↓↓↓

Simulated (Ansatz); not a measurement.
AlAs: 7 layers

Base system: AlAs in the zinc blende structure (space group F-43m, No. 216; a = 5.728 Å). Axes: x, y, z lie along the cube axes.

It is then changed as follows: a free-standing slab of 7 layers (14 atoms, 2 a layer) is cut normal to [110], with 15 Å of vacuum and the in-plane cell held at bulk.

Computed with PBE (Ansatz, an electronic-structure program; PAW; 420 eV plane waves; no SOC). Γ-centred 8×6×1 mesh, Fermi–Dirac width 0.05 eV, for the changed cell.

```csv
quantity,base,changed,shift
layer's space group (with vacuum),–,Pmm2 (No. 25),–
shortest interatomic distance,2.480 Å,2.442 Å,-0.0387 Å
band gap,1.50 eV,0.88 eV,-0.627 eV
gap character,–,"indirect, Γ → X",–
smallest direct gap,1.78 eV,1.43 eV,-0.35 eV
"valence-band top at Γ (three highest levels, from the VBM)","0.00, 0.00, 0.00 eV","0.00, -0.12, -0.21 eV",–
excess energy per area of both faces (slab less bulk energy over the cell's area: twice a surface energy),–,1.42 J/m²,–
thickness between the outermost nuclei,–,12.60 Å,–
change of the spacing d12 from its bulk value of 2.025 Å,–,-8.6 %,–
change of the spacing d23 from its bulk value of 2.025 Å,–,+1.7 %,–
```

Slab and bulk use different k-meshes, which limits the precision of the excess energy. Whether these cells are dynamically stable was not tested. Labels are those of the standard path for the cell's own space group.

↑↑↑

WORK REQUEST
Restate the data word for word. Begin at its first line, end at the line that contains "It is then changed", and include both.

WRITTEN RESPONSE
Simulated (Ansatz); not a measurement.
AlAs: 7 layers

Base system: AlAs in the zinc blende structure (space group F-43m, No. 216; a = 5.728 Å). Axes: x, y, z lie along the cube axes.

It is then changed as follows: a free-standing slab of 7 layers (14 atoms, 2 a layer) is cut normal to [110], with 15 Å of vacuum and the in-plane cell held at bulk.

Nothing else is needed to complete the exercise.